◆ **Record set**:
#####
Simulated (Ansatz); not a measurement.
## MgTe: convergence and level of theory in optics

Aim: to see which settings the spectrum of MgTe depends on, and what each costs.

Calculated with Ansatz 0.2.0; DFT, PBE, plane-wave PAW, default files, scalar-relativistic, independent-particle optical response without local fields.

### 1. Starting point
#####

◆ **Work instruction**: Retype the entries in full. Keep every line identical.

◆ **Exercise result**:
Simulated (Ansatz); not a measurement.
## MgTe: convergence and level of theory in optics

Aim: to see which settings the spectrum of MgTe depends on, and what each costs.

Calculated with Ansatz 0.2.0; DFT, PBE, plane-wave PAW, default files, scalar-relativistic, independent-particle optical response without local fields.

### 1. Starting point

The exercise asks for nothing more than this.